## TASK ITEM
Look at the entries below and restate word for word the lines from the first through the one that has "# Ba2H4, PBE: a".

## GIVEN INFORMATION
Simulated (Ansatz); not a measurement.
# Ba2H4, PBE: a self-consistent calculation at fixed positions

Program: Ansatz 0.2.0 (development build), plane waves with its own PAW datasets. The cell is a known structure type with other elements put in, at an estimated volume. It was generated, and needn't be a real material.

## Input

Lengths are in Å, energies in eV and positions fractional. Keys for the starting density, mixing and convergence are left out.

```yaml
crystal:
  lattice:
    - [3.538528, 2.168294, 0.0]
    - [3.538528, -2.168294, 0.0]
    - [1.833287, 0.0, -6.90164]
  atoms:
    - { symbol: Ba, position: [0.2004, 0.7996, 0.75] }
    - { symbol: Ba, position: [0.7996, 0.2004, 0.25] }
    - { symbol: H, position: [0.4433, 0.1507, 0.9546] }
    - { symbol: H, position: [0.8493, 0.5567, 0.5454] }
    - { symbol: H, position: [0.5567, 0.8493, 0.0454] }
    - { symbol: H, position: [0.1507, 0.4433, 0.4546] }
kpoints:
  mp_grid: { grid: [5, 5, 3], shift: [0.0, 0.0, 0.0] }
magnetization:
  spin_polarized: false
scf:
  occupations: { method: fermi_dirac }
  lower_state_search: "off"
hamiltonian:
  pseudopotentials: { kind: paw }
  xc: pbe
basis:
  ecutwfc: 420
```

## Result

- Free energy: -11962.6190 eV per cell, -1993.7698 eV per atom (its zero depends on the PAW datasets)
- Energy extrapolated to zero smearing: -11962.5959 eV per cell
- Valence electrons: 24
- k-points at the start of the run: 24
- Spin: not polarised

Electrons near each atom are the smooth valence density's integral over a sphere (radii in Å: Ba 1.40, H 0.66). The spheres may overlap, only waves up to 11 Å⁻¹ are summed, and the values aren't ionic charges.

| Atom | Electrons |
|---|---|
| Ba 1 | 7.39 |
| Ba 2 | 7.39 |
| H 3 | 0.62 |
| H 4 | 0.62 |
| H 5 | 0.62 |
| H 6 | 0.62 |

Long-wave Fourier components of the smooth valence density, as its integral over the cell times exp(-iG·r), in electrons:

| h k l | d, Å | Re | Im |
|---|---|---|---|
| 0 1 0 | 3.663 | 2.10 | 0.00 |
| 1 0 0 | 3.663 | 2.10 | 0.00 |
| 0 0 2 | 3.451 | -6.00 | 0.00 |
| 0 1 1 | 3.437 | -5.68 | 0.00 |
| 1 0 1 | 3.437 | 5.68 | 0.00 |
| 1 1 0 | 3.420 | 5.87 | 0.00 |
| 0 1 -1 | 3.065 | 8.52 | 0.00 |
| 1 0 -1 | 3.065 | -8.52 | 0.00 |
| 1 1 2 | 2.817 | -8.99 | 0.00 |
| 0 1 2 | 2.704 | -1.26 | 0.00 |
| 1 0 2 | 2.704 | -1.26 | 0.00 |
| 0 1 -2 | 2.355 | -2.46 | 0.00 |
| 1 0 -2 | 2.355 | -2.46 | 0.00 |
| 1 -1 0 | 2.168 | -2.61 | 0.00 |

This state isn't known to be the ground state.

## ANSWER SPACE
Simulated (Ansatz); not a measurement.
# Ba2H4, PBE: a self-consistent calculation at fixed positions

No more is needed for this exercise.